Entries provided:
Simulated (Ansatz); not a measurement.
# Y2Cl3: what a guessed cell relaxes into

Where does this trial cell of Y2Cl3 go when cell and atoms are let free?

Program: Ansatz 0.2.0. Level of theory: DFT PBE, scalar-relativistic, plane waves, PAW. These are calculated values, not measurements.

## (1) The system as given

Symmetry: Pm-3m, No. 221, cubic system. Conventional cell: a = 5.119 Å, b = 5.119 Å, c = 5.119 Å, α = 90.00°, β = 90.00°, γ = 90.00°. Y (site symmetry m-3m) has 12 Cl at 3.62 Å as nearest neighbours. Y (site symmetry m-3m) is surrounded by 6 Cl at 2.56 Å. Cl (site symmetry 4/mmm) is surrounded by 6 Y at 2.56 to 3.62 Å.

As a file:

Required action:
Every entry must appear in the answer, reproduced exactly.

Exercise response:
Simulated (Ansatz); not a measurement.
# Y2Cl3: what a guessed cell relaxes into

Where does this trial cell of Y2Cl3 go when cell and atoms are let free?

Program: Ansatz 0.2.0. Level of theory: DFT PBE, scalar-relativistic, plane waves, PAW. These are calculated values, not measurements.

## (1) The system as given

Symmetry: Pm-3m, No. 221, cubic system. Conventional cell: a = 5.119 Å, b = 5.119 Å, c = 5.119 Å, α = 90.00°, β = 90.00°, γ = 90.00°. Y (site symmetry m-3m) has 12 Cl at 3.62 Å as nearest neighbours. Y (site symmetry m-3m) is surrounded by 6 Cl at 2.56 Å. Cl (site symmetry 4/mmm) is surrounded by 6 Y at 2.56 to 3.62 Å.

As a file:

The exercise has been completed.